== REQUIREMENT ==
Reproduce the full listing that follows, matching it exactly.

- - - - -

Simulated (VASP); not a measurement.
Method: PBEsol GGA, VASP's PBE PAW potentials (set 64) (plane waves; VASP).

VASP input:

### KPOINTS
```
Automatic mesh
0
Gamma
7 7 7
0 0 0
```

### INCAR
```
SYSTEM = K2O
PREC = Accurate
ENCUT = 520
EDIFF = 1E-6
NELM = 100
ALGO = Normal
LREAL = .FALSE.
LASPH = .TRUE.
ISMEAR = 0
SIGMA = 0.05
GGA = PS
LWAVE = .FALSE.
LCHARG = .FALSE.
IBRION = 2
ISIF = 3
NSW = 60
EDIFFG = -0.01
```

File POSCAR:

- - - - -

== TASK OUTPUT ==
Simulated (VASP); not a measurement.
Method: PBEsol GGA, VASP's PBE PAW potentials (set 64) (plane waves; VASP).

VASP input:

### KPOINTS
```
Automatic mesh
0
Gamma
7 7 7
0 0 0
```

### INCAR
```
SYSTEM = K2O
PREC = Accurate
ENCUT = 520
EDIFF = 1E-6
NELM = 100
ALGO = Normal
LREAL = .FALSE.
LASPH = .TRUE.
ISMEAR = 0
SIGMA = 0.05
GGA = PS
LWAVE = .FALSE.
LCHARG = .FALSE.
IBRION = 2
ISIF = 3
NSW = 60
EDIFFG = -0.01
```

File POSCAR:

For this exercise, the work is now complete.